=== Extracted entries ===

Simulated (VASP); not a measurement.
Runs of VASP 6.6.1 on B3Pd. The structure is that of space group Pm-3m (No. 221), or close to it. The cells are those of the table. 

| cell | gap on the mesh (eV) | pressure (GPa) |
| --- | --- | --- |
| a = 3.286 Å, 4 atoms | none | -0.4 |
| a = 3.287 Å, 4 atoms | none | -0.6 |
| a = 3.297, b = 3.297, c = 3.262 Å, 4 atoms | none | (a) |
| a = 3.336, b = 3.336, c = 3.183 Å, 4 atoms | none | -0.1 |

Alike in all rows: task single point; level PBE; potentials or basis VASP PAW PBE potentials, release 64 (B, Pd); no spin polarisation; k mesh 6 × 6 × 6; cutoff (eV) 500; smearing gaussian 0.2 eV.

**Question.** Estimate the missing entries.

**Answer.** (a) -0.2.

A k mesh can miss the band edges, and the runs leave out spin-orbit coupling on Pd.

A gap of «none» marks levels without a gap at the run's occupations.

===

» Work order
With nothing added or dropped, retype the listing above.

» Written solution
Simulated (VASP); not a measurement.
Runs of VASP 6.6.1 on B3Pd. The structure is that of space group Pm-3m (No. 221), or close to it. The cells are those of the table. 

| cell | gap on the mesh (eV) | pressure (GPa) |
| --- | --- | --- |
| a = 3.286 Å, 4 atoms | none | -0.4 |
| a = 3.287 Å, 4 atoms | none | -0.6 |
| a = 3.297, b = 3.297, c = 3.262 Å, 4 atoms | none | (a) |
| a = 3.336, b = 3.336, c = 3.183 Å, 4 atoms | none | -0.1 |

Alike in all rows: task single point; level PBE; potentials or basis VASP PAW PBE potentials, release 64 (B, Pd); no spin polarisation; k mesh 6 × 6 × 6; cutoff (eV) 500; smearing gaussian 0.2 eV.

**Question.** Estimate the missing entries.

**Answer.** (a) -0.2.

A k mesh can miss the band edges, and the runs leave out spin-orbit coupling on Pd.

A gap of «none» marks levels without a gap at the run's occupations.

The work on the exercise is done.